| Record set |
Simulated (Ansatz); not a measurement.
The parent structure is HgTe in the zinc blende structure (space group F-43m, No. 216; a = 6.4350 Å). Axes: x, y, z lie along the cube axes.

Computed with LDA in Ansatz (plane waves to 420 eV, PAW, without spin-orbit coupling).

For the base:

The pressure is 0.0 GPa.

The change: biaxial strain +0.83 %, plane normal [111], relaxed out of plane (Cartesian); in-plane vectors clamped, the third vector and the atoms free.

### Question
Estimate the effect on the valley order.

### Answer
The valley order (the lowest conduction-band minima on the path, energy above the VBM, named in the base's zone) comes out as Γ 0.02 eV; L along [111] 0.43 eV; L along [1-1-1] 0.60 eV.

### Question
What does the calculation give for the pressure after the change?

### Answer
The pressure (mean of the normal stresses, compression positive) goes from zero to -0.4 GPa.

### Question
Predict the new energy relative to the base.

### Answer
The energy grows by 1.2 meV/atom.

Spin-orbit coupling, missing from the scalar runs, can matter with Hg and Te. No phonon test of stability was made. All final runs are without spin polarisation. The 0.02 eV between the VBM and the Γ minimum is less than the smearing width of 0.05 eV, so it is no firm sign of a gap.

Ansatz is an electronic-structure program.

| Work item |
Please transcribe the records exactly from their first line through the line holding "Spin-orbit coupling, missing", and leave out all others.

| Exercise solution |
Simulated (Ansatz); not a measurement.
The parent structure is HgTe in the zinc blende structure (space group F-43m, No. 216; a = 6.4350 Å). Axes: x, y, z lie along the cube axes.

Computed with LDA in Ansatz (plane waves to 420 eV, PAW, without spin-orbit coupling).

For the base:

The pressure is 0.0 GPa.

The change: biaxial strain +0.83 %, plane normal [111], relaxed out of plane (Cartesian); in-plane vectors clamped, the third vector and the atoms free.

### Question
Estimate the effect on the valley order.

### Answer
The valley order (the lowest conduction-band minima on the path, energy above the VBM, named in the base's zone) comes out as Γ 0.02 eV; L along [111] 0.43 eV; L along [1-1-1] 0.60 eV.

### Question
What does the calculation give for the pressure after the change?

### Answer
The pressure (mean of the normal stresses, compression positive) goes from zero to -0.4 GPa.

### Question
Predict the new energy relative to the base.

### Answer
The energy grows by 1.2 meV/atom.

Spin-orbit coupling, missing from the scalar runs, can matter with Hg and Te. No phonon test of stability was made. All final runs are without spin polarisation. The 0.02 eV between the VBM and the Γ minimum is less than the smearing width of 0.05 eV, so it is no firm sign of a gap.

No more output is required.